#### Data supplied ####

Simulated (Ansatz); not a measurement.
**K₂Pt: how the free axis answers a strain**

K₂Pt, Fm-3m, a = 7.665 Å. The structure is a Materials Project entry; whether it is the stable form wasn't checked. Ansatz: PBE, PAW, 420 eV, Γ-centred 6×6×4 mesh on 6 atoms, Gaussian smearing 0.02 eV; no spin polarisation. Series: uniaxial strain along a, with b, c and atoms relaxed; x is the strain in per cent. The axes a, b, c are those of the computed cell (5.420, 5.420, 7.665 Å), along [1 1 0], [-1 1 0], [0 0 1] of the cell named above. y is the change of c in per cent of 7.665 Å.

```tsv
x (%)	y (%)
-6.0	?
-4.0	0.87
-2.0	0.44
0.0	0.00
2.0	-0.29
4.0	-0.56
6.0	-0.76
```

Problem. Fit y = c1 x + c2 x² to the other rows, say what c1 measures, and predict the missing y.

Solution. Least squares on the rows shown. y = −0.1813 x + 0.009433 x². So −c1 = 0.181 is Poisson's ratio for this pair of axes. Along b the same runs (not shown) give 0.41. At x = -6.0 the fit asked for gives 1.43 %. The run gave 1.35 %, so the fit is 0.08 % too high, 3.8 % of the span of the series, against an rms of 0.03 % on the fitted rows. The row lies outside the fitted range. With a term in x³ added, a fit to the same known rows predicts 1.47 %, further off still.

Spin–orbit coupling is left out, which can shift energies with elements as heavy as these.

####

> [Activity]: Please print exactly what appears from the first line of the data through the line with "answers a strain**", including both of those lines and nothing past them.

> [Exercise solution]:
Simulated (Ansatz); not a measurement.
**K₂Pt: how the free axis answers a strain**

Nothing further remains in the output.